WORK REQUEST:
Please print all of the records that follow with nothing altered.

····················

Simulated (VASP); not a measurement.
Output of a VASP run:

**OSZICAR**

····················

TASK SOLUTION:
Simulated (VASP); not a measurement.
Output of a VASP run:

**OSZICAR**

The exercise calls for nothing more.